Raw data.
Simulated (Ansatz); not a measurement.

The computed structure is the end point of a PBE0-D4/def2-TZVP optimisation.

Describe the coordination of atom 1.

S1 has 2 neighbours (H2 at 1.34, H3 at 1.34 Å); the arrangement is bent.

Work order.
Reproduce, line for line, the material, starting at its first line, and end once the line holding "Describe the coordination of atom 1." has been output.

Response.
Simulated (Ansatz); not a measurement.

The computed structure is the end point of a PBE0-D4/def2-TZVP optimisation.

Describe the coordination of atom 1.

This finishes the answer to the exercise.